**ACTION ITEM:** Given the records below, transcribe each of them exactly.

**RECORDS SHOWN:**
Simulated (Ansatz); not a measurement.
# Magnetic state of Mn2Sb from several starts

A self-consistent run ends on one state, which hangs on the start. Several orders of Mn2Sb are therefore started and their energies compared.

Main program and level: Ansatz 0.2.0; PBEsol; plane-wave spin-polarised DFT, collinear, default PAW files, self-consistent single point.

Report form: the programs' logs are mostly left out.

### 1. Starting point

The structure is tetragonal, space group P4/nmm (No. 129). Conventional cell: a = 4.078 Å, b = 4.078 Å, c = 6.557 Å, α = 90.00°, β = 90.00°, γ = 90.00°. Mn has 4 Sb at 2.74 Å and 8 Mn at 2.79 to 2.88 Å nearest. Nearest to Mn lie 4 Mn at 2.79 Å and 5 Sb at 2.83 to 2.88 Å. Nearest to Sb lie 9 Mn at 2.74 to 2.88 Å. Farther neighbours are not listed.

**EXERCISE ANSWER:**
Simulated (Ansatz); not a measurement.
# Magnetic state of Mn2Sb from several starts

A self-consistent run ends on one state, which hangs on the start. Several orders of Mn2Sb are therefore started and their energies compared.

Main program and level: Ansatz 0.2.0; PBEsol; plane-wave spin-polarised DFT, collinear, default PAW files, self-consistent single point.

Report form: the programs' logs are mostly left out.

### 1. Starting point

The structure is tetragonal, space group P4/nmm (No. 129). Conventional cell: a = 4.078 Å, b = 4.078 Å, c = 6.557 Å, α = 90.00°, β = 90.00°, γ = 90.00°. Mn has 4 Sb at 2.74 Å and 8 Mn at 2.79 to 2.88 Å nearest. Nearest to Mn lie 4 Mn at 2.79 Å and 5 Sb at 2.83 to 2.88 Å. Nearest to Sb lie 9 Mn at 2.74 to 2.88 Å. Farther neighbours are not listed.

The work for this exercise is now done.